== The data ==
-=-=-

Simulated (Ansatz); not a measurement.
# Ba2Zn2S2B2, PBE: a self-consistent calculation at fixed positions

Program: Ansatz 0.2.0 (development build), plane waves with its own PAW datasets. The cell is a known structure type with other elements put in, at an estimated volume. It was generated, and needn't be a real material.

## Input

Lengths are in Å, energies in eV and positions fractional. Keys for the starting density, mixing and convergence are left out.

-=-=-

Your answer must be an exact copy of all the entries.

Simulated (Ansatz); not a measurement.
# Ba2Zn2S2B2, PBE: a self-consistent calculation at fixed positions

Program: Ansatz 0.2.0 (development build), plane waves with its own PAW datasets. The cell is a known structure type with other elements put in, at an estimated volume. It was generated, and needn't be a real material.

## Input

Lengths are in Å, energies in eV and positions fractional. Keys for the starting density, mixing and convergence are left out.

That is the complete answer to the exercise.